(GIVEN RECORDS)
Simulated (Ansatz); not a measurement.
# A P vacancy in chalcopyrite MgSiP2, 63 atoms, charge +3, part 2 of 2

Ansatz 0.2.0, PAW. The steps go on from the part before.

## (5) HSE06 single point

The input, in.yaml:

(WORK ORDER) Quote the listing word for word from its first line through the line in which "## (5) HSE06 single point" appears.

(RESPONSE AREA)
Simulated (Ansatz); not a measurement.
# A P vacancy in chalcopyrite MgSiP2, 63 atoms, charge +3, part 2 of 2

Ansatz 0.2.0, PAW. The steps go on from the part before.

## (5) HSE06 single point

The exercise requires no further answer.